**Work instruction**:
Taking the entries below from the top, restate each line exactly and end with the line containing "What happens along the run?".

(Beginning of Data)
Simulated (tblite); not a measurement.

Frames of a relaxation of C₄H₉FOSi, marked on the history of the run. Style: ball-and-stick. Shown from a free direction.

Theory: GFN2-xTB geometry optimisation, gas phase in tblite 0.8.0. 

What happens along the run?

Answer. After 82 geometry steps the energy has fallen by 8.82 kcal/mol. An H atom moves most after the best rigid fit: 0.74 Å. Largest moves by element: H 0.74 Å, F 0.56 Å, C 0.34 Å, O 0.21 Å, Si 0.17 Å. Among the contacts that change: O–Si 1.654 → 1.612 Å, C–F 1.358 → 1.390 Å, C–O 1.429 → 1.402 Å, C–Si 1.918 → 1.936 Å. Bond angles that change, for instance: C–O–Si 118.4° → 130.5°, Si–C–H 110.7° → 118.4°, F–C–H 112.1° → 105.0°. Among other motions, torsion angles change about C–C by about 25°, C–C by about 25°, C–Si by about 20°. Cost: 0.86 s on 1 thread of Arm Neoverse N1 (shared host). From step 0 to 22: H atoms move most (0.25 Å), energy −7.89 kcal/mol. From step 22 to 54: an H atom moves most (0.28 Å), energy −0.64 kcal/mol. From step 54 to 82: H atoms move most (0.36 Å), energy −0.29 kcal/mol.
(End of Data)

**Written reply**:
Simulated (tblite); not a measurement.

Frames of a relaxation of C₄H₉FOSi, marked on the history of the run. Style: ball-and-stick. Shown from a free direction.

Theory: GFN2-xTB geometry optimisation, gas phase in tblite 0.8.0. 

What happens along the run?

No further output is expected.